**Entries supplied**
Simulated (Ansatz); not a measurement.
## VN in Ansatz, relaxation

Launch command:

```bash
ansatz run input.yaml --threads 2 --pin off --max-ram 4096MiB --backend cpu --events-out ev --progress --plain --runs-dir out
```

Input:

**Exercise**
Retype all the data, keeping every character the same.

**Answer box**
Simulated (Ansatz); not a measurement.
## VN in Ansatz, relaxation

Launch command:

```bash
ansatz run input.yaml --threads 2 --pin off --max-ram 4096MiB --backend cpu --events-out ev --progress --plain --runs-dir out
```

Input:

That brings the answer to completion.